§ ASSIGNED TASK: Repeat each entry in the data, exactly.

§ DATA TO EXAMINE:
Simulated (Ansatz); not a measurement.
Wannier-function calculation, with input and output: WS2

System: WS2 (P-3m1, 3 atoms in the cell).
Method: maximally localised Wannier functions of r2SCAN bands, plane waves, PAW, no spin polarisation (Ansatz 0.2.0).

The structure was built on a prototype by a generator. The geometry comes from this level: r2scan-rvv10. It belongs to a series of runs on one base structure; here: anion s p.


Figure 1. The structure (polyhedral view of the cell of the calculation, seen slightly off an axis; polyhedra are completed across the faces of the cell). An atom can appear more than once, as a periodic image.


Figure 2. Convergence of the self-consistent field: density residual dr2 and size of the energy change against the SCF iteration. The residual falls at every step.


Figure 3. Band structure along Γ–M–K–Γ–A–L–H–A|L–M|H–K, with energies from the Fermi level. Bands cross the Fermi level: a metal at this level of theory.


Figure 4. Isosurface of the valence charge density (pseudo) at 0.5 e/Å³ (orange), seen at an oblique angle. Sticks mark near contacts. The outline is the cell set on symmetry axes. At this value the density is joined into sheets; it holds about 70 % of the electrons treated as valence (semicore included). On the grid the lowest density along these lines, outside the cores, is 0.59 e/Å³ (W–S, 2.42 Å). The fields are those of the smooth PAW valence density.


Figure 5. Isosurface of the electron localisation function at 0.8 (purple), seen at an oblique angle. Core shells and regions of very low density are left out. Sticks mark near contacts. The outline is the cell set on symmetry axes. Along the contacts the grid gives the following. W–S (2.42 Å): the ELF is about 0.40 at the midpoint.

§ TASK OUTPUT:
Simulated (Ansatz); not a measurement.
Wannier-function calculation, with input and output: WS2

System: WS2 (P-3m1, 3 atoms in the cell).
Method: maximally localised Wannier functions of r2SCAN bands, plane waves, PAW, no spin polarisation (Ansatz 0.2.0).

The structure was built on a prototype by a generator. The geometry comes from this level: r2scan-rvv10. It belongs to a series of runs on one base structure; here: anion s p.


Figure 1. The structure (polyhedral view of the cell of the calculation, seen slightly off an axis; polyhedra are completed across the faces of the cell). An atom can appear more than once, as a periodic image.


Figure 2. Convergence of the self-consistent field: density residual dr2 and size of the energy change against the SCF iteration. The residual falls at every step.


Figure 3. Band structure along Γ–M–K–Γ–A–L–H–A|L–M|H–K, with energies from the Fermi level. Bands cross the Fermi level: a metal at this level of theory.


Figure 4. Isosurface of the valence charge density (pseudo) at 0.5 e/Å³ (orange), seen at an oblique angle. Sticks mark near contacts. The outline is the cell set on symmetry axes. At this value the density is joined into sheets; it holds about 70 % of the electrons treated as valence (semicore included). On the grid the lowest density along these lines, outside the cores, is 0.59 e/Å³ (W–S, 2.42 Å). The fields are those of the smooth PAW valence density.


Figure 5. Isosurface of the electron localisation function at 0.8 (purple), seen at an oblique angle. Core shells and regions of very low density are left out. Sticks mark near contacts. The outline is the cell set on symmetry axes. Along the contacts the grid gives the following. W–S (2.42 Å): the ELF is about 0.40 at the midpoint.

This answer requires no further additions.